Assigned task:
Your answer must consist solely of the lines from the start of the entries below through the line with "The result is", unchanged.

Supplied records:
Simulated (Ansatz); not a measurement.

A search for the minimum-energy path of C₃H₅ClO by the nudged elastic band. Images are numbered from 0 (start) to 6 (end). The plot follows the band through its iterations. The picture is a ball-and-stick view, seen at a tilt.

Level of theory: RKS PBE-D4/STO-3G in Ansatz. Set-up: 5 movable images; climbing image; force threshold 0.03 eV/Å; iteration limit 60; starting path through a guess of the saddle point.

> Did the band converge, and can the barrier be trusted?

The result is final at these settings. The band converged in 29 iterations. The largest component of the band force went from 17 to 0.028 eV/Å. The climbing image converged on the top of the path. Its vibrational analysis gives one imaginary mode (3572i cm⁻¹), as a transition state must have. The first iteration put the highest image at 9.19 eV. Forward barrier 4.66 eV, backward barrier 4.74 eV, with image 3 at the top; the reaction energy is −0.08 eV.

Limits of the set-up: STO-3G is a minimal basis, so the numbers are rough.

Response area:
Simulated (Ansatz); not a measurement.

A search for the minimum-energy path of C₃H₅ClO by the nudged elastic band. Images are numbered from 0 (start) to 6 (end). The plot follows the band through its iterations. The picture is a ball-and-stick view, seen at a tilt.

Level of theory: RKS PBE-D4/STO-3G in Ansatz. Set-up: 5 movable images; climbing image; force threshold 0.03 eV/Å; iteration limit 60; starting path through a guess of the saddle point.

> Did the band converge, and can the barrier be trusted?

The result is final at these settings. The band converged in 29 iterations. The largest component of the band force went from 17 to 0.028 eV/Å. The climbing image converged on the top of the path. Its vibrational analysis gives one imaginary mode (3572i cm⁻¹), as a transition state must have. The first iteration put the highest image at 9.19 eV. Forward barrier 4.66 eV, backward barrier 4.74 eV, with image 3 at the top; the reaction energy is −0.08 eV.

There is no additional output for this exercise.